ACTION ITEM - Exactly as written, set down every entry once more.

DATA EXTRACTS -
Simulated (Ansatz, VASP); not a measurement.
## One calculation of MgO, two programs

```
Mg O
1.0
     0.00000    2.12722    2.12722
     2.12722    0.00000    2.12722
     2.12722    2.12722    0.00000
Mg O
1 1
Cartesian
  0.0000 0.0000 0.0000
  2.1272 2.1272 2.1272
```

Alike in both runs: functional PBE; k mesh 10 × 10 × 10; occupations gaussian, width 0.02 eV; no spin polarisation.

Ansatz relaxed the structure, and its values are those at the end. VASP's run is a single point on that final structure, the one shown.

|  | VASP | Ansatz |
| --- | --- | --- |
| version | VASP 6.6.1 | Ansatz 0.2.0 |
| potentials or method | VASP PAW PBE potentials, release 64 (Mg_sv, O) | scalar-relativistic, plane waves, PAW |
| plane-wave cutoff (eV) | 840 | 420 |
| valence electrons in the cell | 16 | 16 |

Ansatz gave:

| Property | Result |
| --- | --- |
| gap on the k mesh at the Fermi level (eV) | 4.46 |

YOUR RESPONSE -
Simulated (Ansatz, VASP); not a measurement.
## One calculation of MgO, two programs

```
Mg O
1.0
     0.00000    2.12722    2.12722
     2.12722    0.00000    2.12722
     2.12722    2.12722    0.00000
Mg O
1 1
Cartesian
  0.0000 0.0000 0.0000
  2.1272 2.1272 2.1272
```

Alike in both runs: functional PBE; k mesh 10 × 10 × 10; occupations gaussian, width 0.02 eV; no spin polarisation.

Ansatz relaxed the structure, and its values are those at the end. VASP's run is a single point on that final structure, the one shown.

|  | VASP | Ansatz |
| --- | --- | --- |
| version | VASP 6.6.1 | Ansatz 0.2.0 |
| potentials or method | VASP PAW PBE potentials, release 64 (Mg_sv, O) | scalar-relativistic, plane waves, PAW |
| plane-wave cutoff (eV) | 840 | 420 |
| valence electrons in the cell | 16 | 16 |

Ansatz gave:

| Property | Result |
| --- | --- |
| gap on the k mesh at the Fermi level (eV) | 4.46 |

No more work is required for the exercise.